Work request:
In the listing below, the answer starts at the line that has "In doubt: a" and stops after the line that has "Numbers of over"; please repeat that part exactly and nothing more.

Dataset excerpts:
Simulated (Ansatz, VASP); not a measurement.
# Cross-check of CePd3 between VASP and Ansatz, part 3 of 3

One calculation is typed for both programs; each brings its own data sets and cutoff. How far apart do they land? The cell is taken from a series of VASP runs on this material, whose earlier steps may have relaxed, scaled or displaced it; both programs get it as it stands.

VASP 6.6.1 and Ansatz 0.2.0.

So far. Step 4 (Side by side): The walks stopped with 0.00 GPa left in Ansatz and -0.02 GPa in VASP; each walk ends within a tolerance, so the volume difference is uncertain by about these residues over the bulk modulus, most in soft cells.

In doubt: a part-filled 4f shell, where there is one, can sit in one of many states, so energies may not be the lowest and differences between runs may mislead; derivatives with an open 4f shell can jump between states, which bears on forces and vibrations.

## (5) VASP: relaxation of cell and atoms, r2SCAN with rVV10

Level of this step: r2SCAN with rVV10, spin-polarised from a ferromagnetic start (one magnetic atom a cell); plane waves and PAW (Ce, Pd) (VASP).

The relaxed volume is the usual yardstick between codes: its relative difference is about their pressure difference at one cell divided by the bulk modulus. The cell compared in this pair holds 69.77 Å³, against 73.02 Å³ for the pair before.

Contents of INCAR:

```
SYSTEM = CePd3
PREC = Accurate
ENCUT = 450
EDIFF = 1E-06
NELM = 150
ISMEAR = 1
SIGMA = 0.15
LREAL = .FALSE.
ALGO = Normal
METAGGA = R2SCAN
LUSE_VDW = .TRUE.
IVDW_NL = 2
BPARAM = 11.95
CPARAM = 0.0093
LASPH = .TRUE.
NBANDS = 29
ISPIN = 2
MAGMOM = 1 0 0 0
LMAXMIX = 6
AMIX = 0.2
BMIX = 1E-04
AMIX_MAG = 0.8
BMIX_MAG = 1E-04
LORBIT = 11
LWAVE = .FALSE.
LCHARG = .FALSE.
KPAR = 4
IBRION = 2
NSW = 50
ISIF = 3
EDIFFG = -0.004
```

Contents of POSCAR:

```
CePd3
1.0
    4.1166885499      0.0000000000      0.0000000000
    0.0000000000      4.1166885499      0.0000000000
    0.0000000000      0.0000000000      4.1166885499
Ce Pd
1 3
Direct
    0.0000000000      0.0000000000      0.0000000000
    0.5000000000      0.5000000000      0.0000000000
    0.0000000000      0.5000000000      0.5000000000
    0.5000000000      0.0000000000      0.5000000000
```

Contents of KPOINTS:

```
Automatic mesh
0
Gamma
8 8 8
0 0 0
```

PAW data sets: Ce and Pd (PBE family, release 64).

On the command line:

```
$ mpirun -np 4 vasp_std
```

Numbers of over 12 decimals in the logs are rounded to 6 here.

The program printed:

Result:
In doubt: a part-filled 4f shell, where there is one, can sit in one of many states, so energies may not be the lowest and differences between runs may mislead; derivatives with an open 4f shell can jump between states, which bears on forces and vibrations.

## (5) VASP: relaxation of cell and atoms, r2SCAN with rVV10

Level of this step: r2SCAN with rVV10, spin-polarised from a ferromagnetic start (one magnetic atom a cell); plane waves and PAW (Ce, Pd) (VASP).

The relaxed volume is the usual yardstick between codes: its relative difference is about their pressure difference at one cell divided by the bulk modulus. The cell compared in this pair holds 69.77 Å³, against 73.02 Å³ for the pair before.

Contents of INCAR:

```
SYSTEM = CePd3
PREC = Accurate
ENCUT = 450
EDIFF = 1E-06
NELM = 150
ISMEAR = 1
SIGMA = 0.15
LREAL = .FALSE.
ALGO = Normal
METAGGA = R2SCAN
LUSE_VDW = .TRUE.
IVDW_NL = 2
BPARAM = 11.95
CPARAM = 0.0093
LASPH = .TRUE.
NBANDS = 29
ISPIN = 2
MAGMOM = 1 0 0 0
LMAXMIX = 6
AMIX = 0.2
BMIX = 1E-04
AMIX_MAG = 0.8
BMIX_MAG = 1E-04
LORBIT = 11
LWAVE = .FALSE.
LCHARG = .FALSE.
KPAR = 4
IBRION = 2
NSW = 50
ISIF = 3
EDIFFG = -0.004
```

Contents of POSCAR:

```
CePd3
1.0
    4.1166885499      0.0000000000      0.0000000000
    0.0000000000      4.1166885499      0.0000000000
    0.0000000000      0.0000000000      4.1166885499
Ce Pd
1 3
Direct
    0.0000000000      0.0000000000      0.0000000000
    0.5000000000      0.5000000000      0.0000000000
    0.0000000000      0.5000000000      0.5000000000
    0.5000000000      0.0000000000      0.5000000000
```

Contents of KPOINTS:

```
Automatic mesh
0
Gamma
8 8 8
0 0 0
```

PAW data sets: Ce and Pd (PBE family, release 64).

On the command line:

```
$ mpirun -np 4 vasp_std
```

Numbers of over 12 decimals in the logs are rounded to 6 here.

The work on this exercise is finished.